**Work request**
Make an exact reproduction of all the data.

**Study material**
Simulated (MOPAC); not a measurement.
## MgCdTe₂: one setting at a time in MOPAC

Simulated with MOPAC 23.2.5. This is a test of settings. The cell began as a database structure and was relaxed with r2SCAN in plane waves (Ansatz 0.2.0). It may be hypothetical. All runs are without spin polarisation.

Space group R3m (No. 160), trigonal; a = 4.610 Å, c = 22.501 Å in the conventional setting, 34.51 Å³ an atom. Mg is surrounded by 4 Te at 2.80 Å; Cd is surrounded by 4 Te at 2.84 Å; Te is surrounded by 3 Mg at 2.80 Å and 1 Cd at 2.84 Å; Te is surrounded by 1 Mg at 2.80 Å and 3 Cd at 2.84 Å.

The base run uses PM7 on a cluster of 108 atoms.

**Task output**
Simulated (MOPAC); not a measurement.
## MgCdTe₂: one setting at a time in MOPAC

Simulated with MOPAC 23.2.5. This is a test of settings. The cell began as a database structure and was relaxed with r2SCAN in plane waves (Ansatz 0.2.0). It may be hypothetical. All runs are without spin polarisation.

Space group R3m (No. 160), trigonal; a = 4.610 Å, c = 22.501 Å in the conventional setting, 34.51 Å³ an atom. Mg is surrounded by 4 Te at 2.80 Å; Cd is surrounded by 4 Te at 2.84 Å; Te is surrounded by 3 Mg at 2.80 Å and 1 Cd at 2.84 Å; Te is surrounded by 1 Mg at 2.80 Å and 3 Cd at 2.84 Å.

The base run uses PM7 on a cluster of 108 atoms.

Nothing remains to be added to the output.